:: ACTIVITY ::
Transcribe only the lines of the listing below from the one holding "off the formulas)**" through the one holding "The start was", inclusive, without any change.

+++++
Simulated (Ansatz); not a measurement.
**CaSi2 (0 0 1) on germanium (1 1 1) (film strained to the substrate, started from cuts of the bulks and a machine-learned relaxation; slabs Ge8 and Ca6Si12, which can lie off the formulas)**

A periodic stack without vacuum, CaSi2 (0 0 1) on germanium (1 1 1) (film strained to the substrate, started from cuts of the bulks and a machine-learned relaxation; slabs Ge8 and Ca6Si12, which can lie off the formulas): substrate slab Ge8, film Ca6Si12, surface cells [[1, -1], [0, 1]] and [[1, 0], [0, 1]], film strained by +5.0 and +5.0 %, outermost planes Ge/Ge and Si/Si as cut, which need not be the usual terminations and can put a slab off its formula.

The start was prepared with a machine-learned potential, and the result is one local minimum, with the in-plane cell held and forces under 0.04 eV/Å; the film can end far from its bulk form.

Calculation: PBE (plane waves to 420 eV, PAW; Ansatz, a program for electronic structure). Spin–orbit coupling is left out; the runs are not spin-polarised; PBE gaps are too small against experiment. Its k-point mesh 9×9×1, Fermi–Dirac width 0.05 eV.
+++++

:: REPLY ::
**CaSi2 (0 0 1) on germanium (1 1 1) (film strained to the substrate, started from cuts of the bulks and a machine-learned relaxation; slabs Ge8 and Ca6Si12, which can lie off the formulas)**

A periodic stack without vacuum, CaSi2 (0 0 1) on germanium (1 1 1) (film strained to the substrate, started from cuts of the bulks and a machine-learned relaxation; slabs Ge8 and Ca6Si12, which can lie off the formulas): substrate slab Ge8, film Ca6Si12, surface cells [[1, -1], [0, 1]] and [[1, 0], [0, 1]], film strained by +5.0 and +5.0 %, outermost planes Ge/Ge and Si/Si as cut, which need not be the usual terminations and can put a slab off its formula.

The start was prepared with a machine-learned potential, and the result is one local minimum, with the in-plane cell held and forces under 0.04 eV/Å; the film can end far from its bulk form.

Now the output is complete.